[Data provided Boundary: Start]
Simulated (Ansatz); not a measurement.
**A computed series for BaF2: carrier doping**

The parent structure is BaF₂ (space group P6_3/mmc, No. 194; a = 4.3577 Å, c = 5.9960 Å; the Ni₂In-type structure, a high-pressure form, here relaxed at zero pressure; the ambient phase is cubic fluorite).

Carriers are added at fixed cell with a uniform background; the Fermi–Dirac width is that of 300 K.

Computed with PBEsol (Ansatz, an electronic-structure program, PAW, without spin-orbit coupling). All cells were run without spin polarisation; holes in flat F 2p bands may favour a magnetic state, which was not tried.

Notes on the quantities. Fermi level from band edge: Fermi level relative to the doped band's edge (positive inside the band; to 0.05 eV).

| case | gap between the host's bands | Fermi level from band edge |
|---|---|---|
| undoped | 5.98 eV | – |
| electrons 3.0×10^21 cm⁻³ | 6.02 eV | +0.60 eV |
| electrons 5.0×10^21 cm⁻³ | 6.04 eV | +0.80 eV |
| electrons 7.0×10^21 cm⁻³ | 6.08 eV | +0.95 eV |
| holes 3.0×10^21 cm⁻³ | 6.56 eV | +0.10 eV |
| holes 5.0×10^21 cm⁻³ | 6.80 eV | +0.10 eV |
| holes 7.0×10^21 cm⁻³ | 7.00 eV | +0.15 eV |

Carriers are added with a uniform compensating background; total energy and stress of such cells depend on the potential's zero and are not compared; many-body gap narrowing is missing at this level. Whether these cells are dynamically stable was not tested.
[Data provided Boundary: End]

▶ **Work task**:
From the entries above, give again exactly the lines running from the line with "eV | +0.80 eV |" to the line with "eV | +0.15 eV |"; include both of those lines.

▶ **Expected answer**:
| electrons 5.0×10^21 cm⁻³ | 6.04 eV | +0.80 eV |
| electrons 7.0×10^21 cm⁻³ | 6.08 eV | +0.95 eV |
| holes 3.0×10^21 cm⁻³ | 6.56 eV | +0.10 eV |
| holes 5.0×10^21 cm⁻³ | 6.80 eV | +0.10 eV |
| holes 7.0×10^21 cm⁻³ | 7.00 eV | +0.15 eV |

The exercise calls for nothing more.